··· SOURCE INFORMATION ···

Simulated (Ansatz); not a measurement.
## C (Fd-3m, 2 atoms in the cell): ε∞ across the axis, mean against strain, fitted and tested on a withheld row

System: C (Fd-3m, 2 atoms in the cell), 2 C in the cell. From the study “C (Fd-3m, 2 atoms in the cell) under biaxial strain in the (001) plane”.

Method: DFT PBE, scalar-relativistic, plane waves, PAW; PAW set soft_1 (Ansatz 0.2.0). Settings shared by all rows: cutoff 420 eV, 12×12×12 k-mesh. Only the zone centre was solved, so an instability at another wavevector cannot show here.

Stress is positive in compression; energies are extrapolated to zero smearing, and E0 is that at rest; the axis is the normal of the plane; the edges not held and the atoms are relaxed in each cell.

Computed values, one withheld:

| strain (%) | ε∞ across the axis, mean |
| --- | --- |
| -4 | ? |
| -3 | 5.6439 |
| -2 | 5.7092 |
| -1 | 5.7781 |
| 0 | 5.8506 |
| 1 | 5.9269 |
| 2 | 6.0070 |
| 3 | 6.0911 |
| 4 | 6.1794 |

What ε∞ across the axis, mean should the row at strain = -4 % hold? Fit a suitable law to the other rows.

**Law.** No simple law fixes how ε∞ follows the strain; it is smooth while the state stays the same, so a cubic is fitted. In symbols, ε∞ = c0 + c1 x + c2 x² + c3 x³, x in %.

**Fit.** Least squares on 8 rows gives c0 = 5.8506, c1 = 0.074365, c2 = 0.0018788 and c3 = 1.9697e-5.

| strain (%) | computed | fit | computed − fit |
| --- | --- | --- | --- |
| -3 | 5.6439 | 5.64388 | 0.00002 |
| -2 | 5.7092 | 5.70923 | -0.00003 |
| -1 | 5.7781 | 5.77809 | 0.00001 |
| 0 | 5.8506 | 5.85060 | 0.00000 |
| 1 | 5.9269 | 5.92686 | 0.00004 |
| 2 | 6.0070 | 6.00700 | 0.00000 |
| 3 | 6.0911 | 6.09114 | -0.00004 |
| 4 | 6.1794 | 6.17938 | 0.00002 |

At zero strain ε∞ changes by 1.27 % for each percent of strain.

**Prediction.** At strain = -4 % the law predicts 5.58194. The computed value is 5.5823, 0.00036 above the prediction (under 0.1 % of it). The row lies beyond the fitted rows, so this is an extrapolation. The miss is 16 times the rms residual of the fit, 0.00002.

···

=== EXERCISE ===
Beginning with the very first line of the material above, give each line again exactly, ending with the line that contains "x³, x in %.".

=== TASK RESPONSE ===
Simulated (Ansatz); not a measurement.
## C (Fd-3m, 2 atoms in the cell): ε∞ across the axis, mean against strain, fitted and tested on a withheld row

System: C (Fd-3m, 2 atoms in the cell), 2 C in the cell. From the study “C (Fd-3m, 2 atoms in the cell) under biaxial strain in the (001) plane”.

Method: DFT PBE, scalar-relativistic, plane waves, PAW; PAW set soft_1 (Ansatz 0.2.0). Settings shared by all rows: cutoff 420 eV, 12×12×12 k-mesh. Only the zone centre was solved, so an instability at another wavevector cannot show here.

Stress is positive in compression; energies are extrapolated to zero smearing, and E0 is that at rest; the axis is the normal of the plane; the edges not held and the atoms are relaxed in each cell.

Computed values, one withheld:

| strain (%) | ε∞ across the axis, mean |
| --- | --- |
| -4 | ? |
| -3 | 5.6439 |
| -2 | 5.7092 |
| -1 | 5.7781 |
| 0 | 5.8506 |
| 1 | 5.9269 |
| 2 | 6.0070 |
| 3 | 6.0911 |
| 4 | 6.1794 |

What ε∞ across the axis, mean should the row at strain = -4 % hold? Fit a suitable law to the other rows.

**Law.** No simple law fixes how ε∞ follows the strain; it is smooth while the state stays the same, so a cubic is fitted. In symbols, ε∞ = c0 + c1 x + c2 x² + c3 x³, x in %.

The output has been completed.